* **Work request**:
What you return should match the data exactly, from the first line to the last.

#### Record excerpts

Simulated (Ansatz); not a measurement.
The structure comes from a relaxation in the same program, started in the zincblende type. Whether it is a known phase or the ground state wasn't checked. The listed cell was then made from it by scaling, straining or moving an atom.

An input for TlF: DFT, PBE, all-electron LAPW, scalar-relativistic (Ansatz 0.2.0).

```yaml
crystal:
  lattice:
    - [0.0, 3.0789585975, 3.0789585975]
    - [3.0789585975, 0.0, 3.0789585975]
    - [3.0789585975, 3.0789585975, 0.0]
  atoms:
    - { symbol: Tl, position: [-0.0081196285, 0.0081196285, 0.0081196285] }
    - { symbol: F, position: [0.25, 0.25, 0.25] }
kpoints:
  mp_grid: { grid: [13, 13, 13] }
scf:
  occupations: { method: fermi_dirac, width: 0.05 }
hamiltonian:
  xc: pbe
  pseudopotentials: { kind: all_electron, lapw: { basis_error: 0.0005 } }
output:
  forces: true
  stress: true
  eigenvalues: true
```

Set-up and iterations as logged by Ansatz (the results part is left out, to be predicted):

########

* **Task result**:
Simulated (Ansatz); not a measurement.
The structure comes from a relaxation in the same program, started in the zincblende type. Whether it is a known phase or the ground state wasn't checked. The listed cell was then made from it by scaling, straining or moving an atom.

An input for TlF: DFT, PBE, all-electron LAPW, scalar-relativistic (Ansatz 0.2.0).

```yaml
crystal:
  lattice:
    - [0.0, 3.0789585975, 3.0789585975]
    - [3.0789585975, 0.0, 3.0789585975]
    - [3.0789585975, 3.0789585975, 0.0]
  atoms:
    - { symbol: Tl, position: [-0.0081196285, 0.0081196285, 0.0081196285] }
    - { symbol: F, position: [0.25, 0.25, 0.25] }
kpoints:
  mp_grid: { grid: [13, 13, 13] }
scf:
  occupations: { method: fermi_dirac, width: 0.05 }
hamiltonian:
  xc: pbe
  pseudopotentials: { kind: all_electron, lapw: { basis_error: 0.0005 } }
output:
  forces: true
  stress: true
  eigenvalues: true
```

Set-up and iterations as logged by Ansatz (the results part is left out, to be predicted):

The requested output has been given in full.